Work task -
Every line in the listing is to be echoed verbatim.

Exercise data -
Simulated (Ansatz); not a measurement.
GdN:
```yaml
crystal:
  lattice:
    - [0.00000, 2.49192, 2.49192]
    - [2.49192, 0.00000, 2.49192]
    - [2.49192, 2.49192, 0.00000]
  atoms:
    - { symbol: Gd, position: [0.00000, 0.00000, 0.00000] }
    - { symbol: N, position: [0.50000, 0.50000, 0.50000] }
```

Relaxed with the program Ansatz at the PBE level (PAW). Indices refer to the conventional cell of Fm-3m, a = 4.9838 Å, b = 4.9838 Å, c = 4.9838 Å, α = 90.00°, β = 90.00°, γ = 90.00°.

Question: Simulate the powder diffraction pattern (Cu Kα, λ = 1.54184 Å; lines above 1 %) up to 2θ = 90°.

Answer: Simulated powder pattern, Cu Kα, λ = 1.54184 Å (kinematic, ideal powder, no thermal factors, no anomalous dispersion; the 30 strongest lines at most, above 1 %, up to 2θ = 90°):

Written reply -
Simulated (Ansatz); not a measurement.
GdN:
```yaml
crystal:
  lattice:
    - [0.00000, 2.49192, 2.49192]
    - [2.49192, 0.00000, 2.49192]
    - [2.49192, 2.49192, 0.00000]
  atoms:
    - { symbol: Gd, position: [0.00000, 0.00000, 0.00000] }
    - { symbol: N, position: [0.50000, 0.50000, 0.50000] }
```

Relaxed with the program Ansatz at the PBE level (PAW). Indices refer to the conventional cell of Fm-3m, a = 4.9838 Å, b = 4.9838 Å, c = 4.9838 Å, α = 90.00°, β = 90.00°, γ = 90.00°.

Question: Simulate the powder diffraction pattern (Cu Kα, λ = 1.54184 Å; lines above 1 %) up to 2θ = 90°.

Answer: Simulated powder pattern, Cu Kα, λ = 1.54184 Å (kinematic, ideal powder, no thermal factors, no anomalous dispersion; the 30 strongest lines at most, above 1 %, up to 2θ = 90°):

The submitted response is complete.